::: ENTRIES SHOWN
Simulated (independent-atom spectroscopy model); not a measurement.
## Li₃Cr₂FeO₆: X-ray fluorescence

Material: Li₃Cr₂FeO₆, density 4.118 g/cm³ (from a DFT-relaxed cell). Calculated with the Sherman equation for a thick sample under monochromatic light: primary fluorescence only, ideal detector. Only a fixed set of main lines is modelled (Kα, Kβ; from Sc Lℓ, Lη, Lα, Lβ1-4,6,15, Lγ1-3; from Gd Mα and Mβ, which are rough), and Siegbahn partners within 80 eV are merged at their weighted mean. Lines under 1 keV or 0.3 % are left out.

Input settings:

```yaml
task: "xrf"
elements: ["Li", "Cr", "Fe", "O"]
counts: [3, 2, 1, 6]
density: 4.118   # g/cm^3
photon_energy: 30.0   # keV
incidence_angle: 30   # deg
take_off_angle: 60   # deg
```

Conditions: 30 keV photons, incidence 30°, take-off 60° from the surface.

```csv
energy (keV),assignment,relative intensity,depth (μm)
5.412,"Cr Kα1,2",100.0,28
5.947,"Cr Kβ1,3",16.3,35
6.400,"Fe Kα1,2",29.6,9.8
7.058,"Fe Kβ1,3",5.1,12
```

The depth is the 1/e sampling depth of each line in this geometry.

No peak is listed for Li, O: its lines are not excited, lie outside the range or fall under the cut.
::::::

#### [WORK ORDER]
Print the records above again, every one, exactly as written.

#### [YOUR RESPONSE]
Simulated (independent-atom spectroscopy model); not a measurement.
## Li₃Cr₂FeO₆: X-ray fluorescence

Material: Li₃Cr₂FeO₆, density 4.118 g/cm³ (from a DFT-relaxed cell). Calculated with the Sherman equation for a thick sample under monochromatic light: primary fluorescence only, ideal detector. Only a fixed set of main lines is modelled (Kα, Kβ; from Sc Lℓ, Lη, Lα, Lβ1-4,6,15, Lγ1-3; from Gd Mα and Mβ, which are rough), and Siegbahn partners within 80 eV are merged at their weighted mean. Lines under 1 keV or 0.3 % are left out.

Input settings:

```yaml
task: "xrf"
elements: ["Li", "Cr", "Fe", "O"]
counts: [3, 2, 1, 6]
density: 4.118   # g/cm^3
photon_energy: 30.0   # keV
incidence_angle: 30   # deg
take_off_angle: 60   # deg
```

Conditions: 30 keV photons, incidence 30°, take-off 60° from the surface.

```csv
energy (keV),assignment,relative intensity,depth (μm)
5.412,"Cr Kα1,2",100.0,28
5.947,"Cr Kβ1,3",16.3,35
6.400,"Fe Kα1,2",29.6,9.8
7.058,"Fe Kβ1,3",5.1,12
```

The depth is the 1/e sampling depth of each line in this geometry.

No peak is listed for Li, O: its lines are not excited, lie outside the range or fall under the cut.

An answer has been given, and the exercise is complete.